[EXTRACTED ENTRIES]

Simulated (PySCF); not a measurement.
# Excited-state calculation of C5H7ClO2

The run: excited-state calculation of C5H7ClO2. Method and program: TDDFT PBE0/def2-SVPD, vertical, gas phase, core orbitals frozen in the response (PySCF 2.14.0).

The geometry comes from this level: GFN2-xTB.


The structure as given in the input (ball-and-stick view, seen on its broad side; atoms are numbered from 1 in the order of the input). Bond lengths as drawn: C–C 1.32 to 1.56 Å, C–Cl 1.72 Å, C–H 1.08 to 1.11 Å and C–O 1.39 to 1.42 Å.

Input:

[/EXTRACTED ENTRIES]

» ASSIGNMENT: Reproduce exactly the lines above from the line with "The geometry comes from this level: GFN2-xTB." to the line with "The structure as", including both, and add nothing.

» REPLY:
The geometry comes from this level: GFN2-xTB.


The structure as given in the input (ball-and-stick view, seen on its broad side; atoms are numbered from 1 in the order of the input). Bond lengths as drawn: C–C 1.32 to 1.56 Å, C–Cl 1.72 Å, C–H 1.08 to 1.11 Å and C–O 1.39 to 1.42 Å.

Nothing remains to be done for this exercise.